>>>

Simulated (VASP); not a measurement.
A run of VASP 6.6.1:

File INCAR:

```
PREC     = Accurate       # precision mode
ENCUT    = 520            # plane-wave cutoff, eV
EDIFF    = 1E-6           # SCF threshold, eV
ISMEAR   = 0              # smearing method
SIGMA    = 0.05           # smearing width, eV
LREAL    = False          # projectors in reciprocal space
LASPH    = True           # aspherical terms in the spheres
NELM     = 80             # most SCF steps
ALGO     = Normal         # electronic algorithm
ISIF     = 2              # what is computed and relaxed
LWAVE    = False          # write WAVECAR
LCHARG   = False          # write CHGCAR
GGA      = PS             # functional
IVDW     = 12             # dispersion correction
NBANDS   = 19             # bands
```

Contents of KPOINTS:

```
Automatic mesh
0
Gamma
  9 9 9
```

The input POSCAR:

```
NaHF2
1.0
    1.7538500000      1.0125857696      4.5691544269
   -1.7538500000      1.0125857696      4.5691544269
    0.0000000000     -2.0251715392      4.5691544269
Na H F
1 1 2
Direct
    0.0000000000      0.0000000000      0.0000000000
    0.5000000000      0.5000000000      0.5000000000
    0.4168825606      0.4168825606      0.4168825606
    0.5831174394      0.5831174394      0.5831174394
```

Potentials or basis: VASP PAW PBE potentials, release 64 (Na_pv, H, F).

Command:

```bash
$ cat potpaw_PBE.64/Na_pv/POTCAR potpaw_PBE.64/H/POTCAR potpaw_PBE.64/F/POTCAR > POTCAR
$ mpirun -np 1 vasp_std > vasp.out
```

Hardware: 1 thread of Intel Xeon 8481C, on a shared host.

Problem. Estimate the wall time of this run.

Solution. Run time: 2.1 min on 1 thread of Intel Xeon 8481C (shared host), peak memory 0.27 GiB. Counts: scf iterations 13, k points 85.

<<<

Reproduce only what lies between the start of the listing above and the end of the line containing "Problem. Estimate the wall time of this run.", keeping every line exact.

Simulated (VASP); not a measurement.
A run of VASP 6.6.1:

File INCAR:

```
PREC     = Accurate       # precision mode
ENCUT    = 520            # plane-wave cutoff, eV
EDIFF    = 1E-6           # SCF threshold, eV
ISMEAR   = 0              # smearing method
SIGMA    = 0.05           # smearing width, eV
LREAL    = False          # projectors in reciprocal space
LASPH    = True           # aspherical terms in the spheres
NELM     = 80             # most SCF steps
ALGO     = Normal         # electronic algorithm
ISIF     = 2              # what is computed and relaxed
LWAVE    = False          # write WAVECAR
LCHARG   = False          # write CHGCAR
GGA      = PS             # functional
IVDW     = 12             # dispersion correction
NBANDS   = 19             # bands
```

Contents of KPOINTS:

```
Automatic mesh
0
Gamma
  9 9 9
```

The input POSCAR:

```
NaHF2
1.0
    1.7538500000      1.0125857696      4.5691544269
   -1.7538500000      1.0125857696      4.5691544269
    0.0000000000     -2.0251715392      4.5691544269
Na H F
1 1 2
Direct
    0.0000000000      0.0000000000      0.0000000000
    0.5000000000      0.5000000000      0.5000000000
    0.4168825606      0.4168825606      0.4168825606
    0.5831174394      0.5831174394      0.5831174394
```

Potentials or basis: VASP PAW PBE potentials, release 64 (Na_pv, H, F).

Command:

```bash
$ cat potpaw_PBE.64/Na_pv/POTCAR potpaw_PBE.64/H/POTCAR potpaw_PBE.64/F/POTCAR > POTCAR
$ mpirun -np 1 vasp_std > vasp.out
```

Hardware: 1 thread of Intel Xeon 8481C, on a shared host.

Problem. Estimate the wall time of this run.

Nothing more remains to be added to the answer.